# Requirement
Only the opening lines of the listing, through the one with "- Free energy: -8301.5498", are to be retyped, each exactly as it stands.

[Opening Available data section]
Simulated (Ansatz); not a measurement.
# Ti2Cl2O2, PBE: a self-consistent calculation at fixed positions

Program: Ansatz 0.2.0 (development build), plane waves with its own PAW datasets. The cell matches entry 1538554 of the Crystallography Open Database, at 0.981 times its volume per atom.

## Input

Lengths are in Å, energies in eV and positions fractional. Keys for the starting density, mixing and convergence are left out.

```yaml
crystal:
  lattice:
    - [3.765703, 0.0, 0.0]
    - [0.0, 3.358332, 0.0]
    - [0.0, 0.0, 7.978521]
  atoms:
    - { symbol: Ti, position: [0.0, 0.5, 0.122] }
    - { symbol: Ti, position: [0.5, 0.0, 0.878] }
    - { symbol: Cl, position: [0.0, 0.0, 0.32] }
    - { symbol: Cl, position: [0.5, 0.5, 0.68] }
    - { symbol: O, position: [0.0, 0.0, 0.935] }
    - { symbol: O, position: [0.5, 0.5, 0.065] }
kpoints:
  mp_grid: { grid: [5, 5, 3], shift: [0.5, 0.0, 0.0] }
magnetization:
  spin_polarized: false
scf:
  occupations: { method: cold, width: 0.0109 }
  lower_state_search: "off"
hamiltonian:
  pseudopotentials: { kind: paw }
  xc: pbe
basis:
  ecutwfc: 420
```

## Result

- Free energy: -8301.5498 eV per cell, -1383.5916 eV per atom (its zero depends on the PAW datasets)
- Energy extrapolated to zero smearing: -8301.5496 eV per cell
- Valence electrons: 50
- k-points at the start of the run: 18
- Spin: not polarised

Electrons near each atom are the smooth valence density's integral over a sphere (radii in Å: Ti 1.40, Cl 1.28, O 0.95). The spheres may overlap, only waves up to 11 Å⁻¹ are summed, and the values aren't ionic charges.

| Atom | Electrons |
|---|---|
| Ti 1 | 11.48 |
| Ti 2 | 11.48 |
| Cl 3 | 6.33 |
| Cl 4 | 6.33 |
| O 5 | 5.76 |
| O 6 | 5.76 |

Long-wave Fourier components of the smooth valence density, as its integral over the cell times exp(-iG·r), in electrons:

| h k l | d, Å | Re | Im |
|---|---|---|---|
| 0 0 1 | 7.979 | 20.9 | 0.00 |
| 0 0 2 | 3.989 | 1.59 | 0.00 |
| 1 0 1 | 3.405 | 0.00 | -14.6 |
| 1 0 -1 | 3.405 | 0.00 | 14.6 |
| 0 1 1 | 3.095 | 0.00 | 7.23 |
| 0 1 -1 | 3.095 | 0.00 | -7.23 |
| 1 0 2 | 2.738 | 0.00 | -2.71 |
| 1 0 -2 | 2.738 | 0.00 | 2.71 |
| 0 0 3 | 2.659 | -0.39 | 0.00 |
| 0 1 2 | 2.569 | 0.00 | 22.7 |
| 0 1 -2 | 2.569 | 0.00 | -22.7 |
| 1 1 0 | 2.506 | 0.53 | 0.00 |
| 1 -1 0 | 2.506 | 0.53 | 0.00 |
[Closing Available data section]

# Task response
Simulated (Ansatz); not a measurement.
# Ti2Cl2O2, PBE: a self-consistent calculation at fixed positions

Program: Ansatz 0.2.0 (development build), plane waves with its own PAW datasets. The cell matches entry 1538554 of the Crystallography Open Database, at 0.981 times its volume per atom.

## Input

Lengths are in Å, energies in eV and positions fractional. Keys for the starting density, mixing and convergence are left out.

```yaml
crystal:
  lattice:
    - [3.765703, 0.0, 0.0]
    - [0.0, 3.358332, 0.0]
    - [0.0, 0.0, 7.978521]
  atoms:
    - { symbol: Ti, position: [0.0, 0.5, 0.122] }
    - { symbol: Ti, position: [0.5, 0.0, 0.878] }
    - { symbol: Cl, position: [0.0, 0.0, 0.32] }
    - { symbol: Cl, position: [0.5, 0.5, 0.68] }
    - { symbol: O, position: [0.0, 0.0, 0.935] }
    - { symbol: O, position: [0.5, 0.5, 0.065] }
kpoints:
  mp_grid: { grid: [5, 5, 3], shift: [0.5, 0.0, 0.0] }
magnetization:
  spin_polarized: false
scf:
  occupations: { method: cold, width: 0.0109 }
  lower_state_search: "off"
hamiltonian:
  pseudopotentials: { kind: paw }
  xc: pbe
basis:
  ecutwfc: 420
```

## Result

- Free energy: -8301.5498 eV per cell, -1383.5916 eV per atom (its zero depends on the PAW datasets)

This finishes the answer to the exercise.